======

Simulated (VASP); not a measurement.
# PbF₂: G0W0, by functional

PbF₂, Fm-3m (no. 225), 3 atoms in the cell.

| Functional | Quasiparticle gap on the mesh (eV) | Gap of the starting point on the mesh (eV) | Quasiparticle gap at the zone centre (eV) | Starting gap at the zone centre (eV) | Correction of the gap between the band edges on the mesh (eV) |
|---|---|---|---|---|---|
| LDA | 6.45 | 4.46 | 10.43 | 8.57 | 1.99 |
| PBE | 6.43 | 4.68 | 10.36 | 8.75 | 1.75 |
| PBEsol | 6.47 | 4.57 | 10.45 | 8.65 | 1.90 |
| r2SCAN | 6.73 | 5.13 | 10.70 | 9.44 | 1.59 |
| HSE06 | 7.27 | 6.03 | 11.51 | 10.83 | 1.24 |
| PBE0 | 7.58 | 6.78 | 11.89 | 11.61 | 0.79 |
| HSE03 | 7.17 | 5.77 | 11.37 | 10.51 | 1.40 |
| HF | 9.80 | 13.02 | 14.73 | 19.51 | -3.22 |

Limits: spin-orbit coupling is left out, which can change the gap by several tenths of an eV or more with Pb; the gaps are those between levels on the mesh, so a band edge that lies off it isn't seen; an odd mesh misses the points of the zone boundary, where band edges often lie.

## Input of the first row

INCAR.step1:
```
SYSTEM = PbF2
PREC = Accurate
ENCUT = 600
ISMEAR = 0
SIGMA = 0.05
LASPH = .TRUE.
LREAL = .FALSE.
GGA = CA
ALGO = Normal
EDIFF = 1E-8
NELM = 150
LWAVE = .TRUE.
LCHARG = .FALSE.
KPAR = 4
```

======

◆ **Action item**:
Repeat the entries above exactly, from the first line through the line containing "8.57 | 1.99 |".

◆ **Answer section**:
Simulated (VASP); not a measurement.
# PbF₂: G0W0, by functional

PbF₂, Fm-3m (no. 225), 3 atoms in the cell.

| Functional | Quasiparticle gap on the mesh (eV) | Gap of the starting point on the mesh (eV) | Quasiparticle gap at the zone centre (eV) | Starting gap at the zone centre (eV) | Correction of the gap between the band edges on the mesh (eV) |
|---|---|---|---|---|---|
| LDA | 6.45 | 4.46 | 10.43 | 8.57 | 1.99 |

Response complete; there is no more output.